- EXERCISE
The lines below are to be quoted exactly, from the first through the one that contains "Spin-polarised runs: LDA".

- RECORDS SHOWN
-----

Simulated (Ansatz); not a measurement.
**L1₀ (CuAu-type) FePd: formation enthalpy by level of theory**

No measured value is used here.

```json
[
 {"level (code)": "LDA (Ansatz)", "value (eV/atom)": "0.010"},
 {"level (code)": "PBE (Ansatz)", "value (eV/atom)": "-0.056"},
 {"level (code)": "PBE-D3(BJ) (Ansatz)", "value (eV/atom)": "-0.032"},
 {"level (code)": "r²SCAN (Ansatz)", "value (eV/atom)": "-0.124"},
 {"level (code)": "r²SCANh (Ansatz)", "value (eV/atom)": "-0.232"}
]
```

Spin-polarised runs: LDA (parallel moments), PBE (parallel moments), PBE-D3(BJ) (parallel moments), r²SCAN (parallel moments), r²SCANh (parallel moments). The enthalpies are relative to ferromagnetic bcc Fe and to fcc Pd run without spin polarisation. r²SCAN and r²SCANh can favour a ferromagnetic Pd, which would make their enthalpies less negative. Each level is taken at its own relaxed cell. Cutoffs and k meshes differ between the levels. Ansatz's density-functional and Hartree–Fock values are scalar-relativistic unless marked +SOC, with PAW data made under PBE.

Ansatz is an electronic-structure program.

-----

- WRITTEN RESPONSE
Simulated (Ansatz); not a measurement.
**L1₀ (CuAu-type) FePd: formation enthalpy by level of theory**

No measured value is used here.

```json
[
 {"level (code)": "LDA (Ansatz)", "value (eV/atom)": "0.010"},
 {"level (code)": "PBE (Ansatz)", "value (eV/atom)": "-0.056"},
 {"level (code)": "PBE-D3(BJ) (Ansatz)", "value (eV/atom)": "-0.032"},
 {"level (code)": "r²SCAN (Ansatz)", "value (eV/atom)": "-0.124"},
 {"level (code)": "r²SCANh (Ansatz)", "value (eV/atom)": "-0.232"}
]
```

Spin-polarised runs: LDA (parallel moments), PBE (parallel moments), PBE-D3(BJ) (parallel moments), r²SCAN (parallel moments), r²SCANh (parallel moments). The enthalpies are relative to ferromagnetic bcc Fe and to fcc Pd run without spin polarisation. r²SCAN and r²SCANh can favour a ferromagnetic Pd, which would make their enthalpies less negative. Each level is taken at its own relaxed cell. Cutoffs and k meshes differ between the levels. Ansatz's density-functional and Hartree–Fock values are scalar-relativistic unless marked +SOC, with PAW data made under PBE.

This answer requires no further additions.